### Given entries
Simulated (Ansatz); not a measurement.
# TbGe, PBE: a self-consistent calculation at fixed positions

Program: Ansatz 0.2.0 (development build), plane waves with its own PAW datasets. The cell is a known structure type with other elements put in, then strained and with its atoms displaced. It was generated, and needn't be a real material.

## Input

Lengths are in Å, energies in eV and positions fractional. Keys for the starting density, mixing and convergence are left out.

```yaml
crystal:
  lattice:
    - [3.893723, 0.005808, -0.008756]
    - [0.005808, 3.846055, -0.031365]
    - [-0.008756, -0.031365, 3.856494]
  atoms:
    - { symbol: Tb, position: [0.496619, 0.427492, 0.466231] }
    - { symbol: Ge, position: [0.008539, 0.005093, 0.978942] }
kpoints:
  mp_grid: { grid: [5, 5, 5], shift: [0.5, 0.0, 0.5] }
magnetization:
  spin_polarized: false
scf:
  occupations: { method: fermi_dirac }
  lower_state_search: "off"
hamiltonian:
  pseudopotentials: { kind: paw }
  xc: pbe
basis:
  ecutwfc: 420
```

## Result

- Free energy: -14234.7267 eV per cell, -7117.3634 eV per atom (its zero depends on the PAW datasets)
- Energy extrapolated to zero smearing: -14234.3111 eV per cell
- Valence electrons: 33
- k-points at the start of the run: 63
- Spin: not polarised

### Work order
Exactly reproduce the material above.

### Answer area
Simulated (Ansatz); not a measurement.
# TbGe, PBE: a self-consistent calculation at fixed positions

Program: Ansatz 0.2.0 (development build), plane waves with its own PAW datasets. The cell is a known structure type with other elements put in, then strained and with its atoms displaced. It was generated, and needn't be a real material.

## Input

Lengths are in Å, energies in eV and positions fractional. Keys for the starting density, mixing and convergence are left out.

```yaml
crystal:
  lattice:
    - [3.893723, 0.005808, -0.008756]
    - [0.005808, 3.846055, -0.031365]
    - [-0.008756, -0.031365, 3.856494]
  atoms:
    - { symbol: Tb, position: [0.496619, 0.427492, 0.466231] }
    - { symbol: Ge, position: [0.008539, 0.005093, 0.978942] }
kpoints:
  mp_grid: { grid: [5, 5, 5], shift: [0.5, 0.0, 0.5] }
magnetization:
  spin_polarized: false
scf:
  occupations: { method: fermi_dirac }
  lower_state_search: "off"
hamiltonian:
  pseudopotentials: { kind: paw }
  xc: pbe
basis:
  ecutwfc: 420
```

## Result

- Free energy: -14234.7267 eV per cell, -7117.3634 eV per atom (its zero depends on the PAW datasets)
- Energy extrapolated to zero smearing: -14234.3111 eV per cell
- Valence electrons: 33
- k-points at the start of the run: 63
- Spin: not polarised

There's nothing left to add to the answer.